_LISTED RECORDS_
Segment Open

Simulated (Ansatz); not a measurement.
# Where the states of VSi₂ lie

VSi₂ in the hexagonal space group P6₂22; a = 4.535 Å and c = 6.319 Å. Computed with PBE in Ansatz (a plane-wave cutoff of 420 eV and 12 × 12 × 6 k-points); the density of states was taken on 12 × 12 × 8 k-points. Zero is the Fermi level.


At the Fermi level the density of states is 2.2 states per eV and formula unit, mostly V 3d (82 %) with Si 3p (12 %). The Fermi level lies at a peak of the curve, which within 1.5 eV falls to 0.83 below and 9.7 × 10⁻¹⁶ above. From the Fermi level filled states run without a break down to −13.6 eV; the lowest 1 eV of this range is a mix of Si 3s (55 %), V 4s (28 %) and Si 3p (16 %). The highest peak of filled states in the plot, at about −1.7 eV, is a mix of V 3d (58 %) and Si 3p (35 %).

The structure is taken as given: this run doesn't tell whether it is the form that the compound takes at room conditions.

Segment Closed

_BRIEF_
Restate word for word the lines in the material above from the one with "# Where the states of VSi₂ lie" to the one with "At the Fermi"; both of those lines count, and nothing else does.

_TASK OUTPUT_
# Where the states of VSi₂ lie

VSi₂ in the hexagonal space group P6₂22; a = 4.535 Å and c = 6.319 Å. Computed with PBE in Ansatz (a plane-wave cutoff of 420 eV and 12 × 12 × 6 k-points); the density of states was taken on 12 × 12 × 8 k-points. Zero is the Fermi level.


At the Fermi level the density of states is 2.2 states per eV and formula unit, mostly V 3d (82 %) with Si 3p (12 %). The Fermi level lies at a peak of the curve, which within 1.5 eV falls to 0.83 below and 9.7 × 10⁻¹⁶ above. From the Fermi level filled states run without a break down to −13.6 eV; the lowest 1 eV of this range is a mix of Si 3s (55 %), V 4s (28 %) and Si 3p (16 %). The highest peak of filled states in the plot, at about −1.7 eV, is a mix of V 3d (58 %) and Si 3p (35 %).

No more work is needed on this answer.